_Listed entries_:
§ §

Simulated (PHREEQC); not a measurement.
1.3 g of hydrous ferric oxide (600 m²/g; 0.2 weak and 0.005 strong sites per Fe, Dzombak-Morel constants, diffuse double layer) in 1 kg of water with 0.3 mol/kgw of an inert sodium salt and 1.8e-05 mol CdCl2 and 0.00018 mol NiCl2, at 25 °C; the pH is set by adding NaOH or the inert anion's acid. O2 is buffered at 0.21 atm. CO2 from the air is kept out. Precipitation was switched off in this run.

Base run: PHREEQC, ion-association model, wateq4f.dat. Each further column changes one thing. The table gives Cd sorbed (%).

§ §

_Work instruction_:
Copy out the data shown above without altering anything.

_Task response_:
Simulated (PHREEQC); not a measurement.
1.3 g of hydrous ferric oxide (600 m²/g; 0.2 weak and 0.005 strong sites per Fe, Dzombak-Morel constants, diffuse double layer) in 1 kg of water with 0.3 mol/kgw of an inert sodium salt and 1.8e-05 mol CdCl2 and 0.00018 mol NiCl2, at 25 °C; the pH is set by adding NaOH or the inert anion's acid. O2 is buffered at 0.21 atm. CO2 from the air is kept out. Precipitation was switched off in this run.

Base run: PHREEQC, ion-association model, wateq4f.dat. Each further column changes one thing. The table gives Cd sorbed (%).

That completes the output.